For this exercise, transcribe the records below without changing a word.

____________________

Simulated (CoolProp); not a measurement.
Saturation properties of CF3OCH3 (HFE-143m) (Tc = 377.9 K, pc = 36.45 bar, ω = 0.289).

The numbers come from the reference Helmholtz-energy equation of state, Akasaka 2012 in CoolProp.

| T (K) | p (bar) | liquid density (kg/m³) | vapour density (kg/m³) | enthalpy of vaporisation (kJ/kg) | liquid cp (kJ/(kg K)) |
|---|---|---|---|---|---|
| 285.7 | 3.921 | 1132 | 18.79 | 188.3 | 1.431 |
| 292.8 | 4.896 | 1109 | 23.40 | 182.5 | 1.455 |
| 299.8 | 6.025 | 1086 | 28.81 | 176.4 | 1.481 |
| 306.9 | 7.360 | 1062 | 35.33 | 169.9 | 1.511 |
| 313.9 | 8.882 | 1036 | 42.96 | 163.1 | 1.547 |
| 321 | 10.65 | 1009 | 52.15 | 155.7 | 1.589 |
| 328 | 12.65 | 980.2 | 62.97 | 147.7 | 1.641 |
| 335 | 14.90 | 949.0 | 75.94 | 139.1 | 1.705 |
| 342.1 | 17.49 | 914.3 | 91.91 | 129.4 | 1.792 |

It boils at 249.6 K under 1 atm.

____________________

### Problem solution
Simulated (CoolProp); not a measurement.
Saturation properties of CF3OCH3 (HFE-143m) (Tc = 377.9 K, pc = 36.45 bar, ω = 0.289).

The numbers come from the reference Helmholtz-energy equation of state, Akasaka 2012 in CoolProp.

| T (K) | p (bar) | liquid density (kg/m³) | vapour density (kg/m³) | enthalpy of vaporisation (kJ/kg) | liquid cp (kJ/(kg K)) |
|---|---|---|---|---|---|
| 285.7 | 3.921 | 1132 | 18.79 | 188.3 | 1.431 |
| 292.8 | 4.896 | 1109 | 23.40 | 182.5 | 1.455 |
| 299.8 | 6.025 | 1086 | 28.81 | 176.4 | 1.481 |
| 306.9 | 7.360 | 1062 | 35.33 | 169.9 | 1.511 |
| 313.9 | 8.882 | 1036 | 42.96 | 163.1 | 1.547 |
| 321 | 10.65 | 1009 | 52.15 | 155.7 | 1.589 |
| 328 | 12.65 | 980.2 | 62.97 | 147.7 | 1.641 |
| 335 | 14.90 | 949.0 | 75.94 | 139.1 | 1.705 |
| 342.1 | 17.49 | 914.3 | 91.91 | 129.4 | 1.792 |

It boils at 249.6 K under 1 atm.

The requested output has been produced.